Required action
Whatever appears in the records should be given again exactly, down to the last mark.

Provided material
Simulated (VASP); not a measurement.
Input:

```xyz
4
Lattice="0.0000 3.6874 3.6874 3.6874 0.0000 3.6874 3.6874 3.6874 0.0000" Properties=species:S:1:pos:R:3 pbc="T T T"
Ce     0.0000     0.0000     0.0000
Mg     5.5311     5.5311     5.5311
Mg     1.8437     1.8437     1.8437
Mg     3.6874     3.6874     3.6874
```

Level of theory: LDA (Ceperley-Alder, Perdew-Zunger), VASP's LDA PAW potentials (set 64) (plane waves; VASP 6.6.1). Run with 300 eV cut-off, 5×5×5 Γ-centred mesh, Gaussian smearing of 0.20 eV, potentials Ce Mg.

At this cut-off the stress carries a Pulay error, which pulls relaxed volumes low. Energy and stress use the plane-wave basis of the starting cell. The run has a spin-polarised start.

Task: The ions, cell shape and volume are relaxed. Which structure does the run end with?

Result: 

Reply
Simulated (VASP); not a measurement.
Input:

```xyz
4
Lattice="0.0000 3.6874 3.6874 3.6874 0.0000 3.6874 3.6874 3.6874 0.0000" Properties=species:S:1:pos:R:3 pbc="T T T"
Ce     0.0000     0.0000     0.0000
Mg     5.5311     5.5311     5.5311
Mg     1.8437     1.8437     1.8437
Mg     3.6874     3.6874     3.6874
```

Level of theory: LDA (Ceperley-Alder, Perdew-Zunger), VASP's LDA PAW potentials (set 64) (plane waves; VASP 6.6.1). Run with 300 eV cut-off, 5×5×5 Γ-centred mesh, Gaussian smearing of 0.20 eV, potentials Ce Mg.

At this cut-off the stress carries a Pulay error, which pulls relaxed volumes low. Energy and stress use the plane-wave basis of the starting cell. The run has a spin-polarised start.

Task: The ions, cell shape and volume are relaxed. Which structure does the run end with?

Result: 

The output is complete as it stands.